### Action item
Of the lines below, write out exactly those from the line with "- The probe" through the line with "Range: x of", both included, and skip the rest.

### Given records
◇ ◇ ◇ ◇
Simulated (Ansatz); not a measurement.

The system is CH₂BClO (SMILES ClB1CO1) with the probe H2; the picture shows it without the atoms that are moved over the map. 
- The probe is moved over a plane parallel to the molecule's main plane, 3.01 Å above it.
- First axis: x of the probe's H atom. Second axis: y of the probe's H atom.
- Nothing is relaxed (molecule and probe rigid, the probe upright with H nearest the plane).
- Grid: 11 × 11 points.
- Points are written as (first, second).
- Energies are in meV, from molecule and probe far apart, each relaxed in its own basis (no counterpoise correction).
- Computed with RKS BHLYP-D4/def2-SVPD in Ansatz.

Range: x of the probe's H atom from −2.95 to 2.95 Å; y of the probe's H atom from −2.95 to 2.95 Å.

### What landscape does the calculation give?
◇ ◇ ◇ ◇

### Problem solution
- The probe is moved over a plane parallel to the molecule's main plane, 3.01 Å above it.
- First axis: x of the probe's H atom. Second axis: y of the probe's H atom.
- Nothing is relaxed (molecule and probe rigid, the probe upright with H nearest the plane).
- Grid: 11 × 11 points.
- Points are written as (first, second).
- Energies are in meV, from molecule and probe far apart, each relaxed in its own basis (no counterpoise correction).
- Computed with RKS BHLYP-D4/def2-SVPD in Ansatz.

Range: x of the probe's H atom from −2.95 to 2.95 Å; y of the probe's H atom from −2.95 to 2.95 Å.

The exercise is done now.